→ **Exercise**
Your response should give back each record exactly, word for word.

→ **Recorded information**
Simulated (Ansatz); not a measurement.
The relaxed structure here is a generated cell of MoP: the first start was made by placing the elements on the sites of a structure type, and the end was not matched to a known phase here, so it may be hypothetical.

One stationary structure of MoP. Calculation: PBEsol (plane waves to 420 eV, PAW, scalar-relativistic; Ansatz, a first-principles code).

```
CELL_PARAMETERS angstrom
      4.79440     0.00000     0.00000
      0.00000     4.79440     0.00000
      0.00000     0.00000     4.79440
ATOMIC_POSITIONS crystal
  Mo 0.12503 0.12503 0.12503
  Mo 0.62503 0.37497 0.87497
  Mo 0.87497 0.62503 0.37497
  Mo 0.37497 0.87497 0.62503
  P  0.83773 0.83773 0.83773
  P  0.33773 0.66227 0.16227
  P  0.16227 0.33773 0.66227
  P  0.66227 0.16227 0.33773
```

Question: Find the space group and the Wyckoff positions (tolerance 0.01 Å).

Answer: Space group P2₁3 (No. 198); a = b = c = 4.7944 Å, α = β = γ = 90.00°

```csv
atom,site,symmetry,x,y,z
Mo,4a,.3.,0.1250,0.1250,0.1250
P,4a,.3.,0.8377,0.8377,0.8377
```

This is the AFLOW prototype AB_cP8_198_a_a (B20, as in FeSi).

→ **Result**
Simulated (Ansatz); not a measurement.
The relaxed structure here is a generated cell of MoP: the first start was made by placing the elements on the sites of a structure type, and the end was not matched to a known phase here, so it may be hypothetical.

One stationary structure of MoP. Calculation: PBEsol (plane waves to 420 eV, PAW, scalar-relativistic; Ansatz, a first-principles code).

```
CELL_PARAMETERS angstrom
      4.79440     0.00000     0.00000
      0.00000     4.79440     0.00000
      0.00000     0.00000     4.79440
ATOMIC_POSITIONS crystal
  Mo 0.12503 0.12503 0.12503
  Mo 0.62503 0.37497 0.87497
  Mo 0.87497 0.62503 0.37497
  Mo 0.37497 0.87497 0.62503
  P  0.83773 0.83773 0.83773
  P  0.33773 0.66227 0.16227
  P  0.16227 0.33773 0.66227
  P  0.66227 0.16227 0.33773
```

Question: Find the space group and the Wyckoff positions (tolerance 0.01 Å).

Answer: Space group P2₁3 (No. 198); a = b = c = 4.7944 Å, α = β = γ = 90.00°

```csv
atom,site,symmetry,x,y,z
Mo,4a,.3.,0.1250,0.1250,0.1250
P,4a,.3.,0.8377,0.8377,0.8377
```

This is the AFLOW prototype AB_cP8_198_a_a (B20, as in FeSi).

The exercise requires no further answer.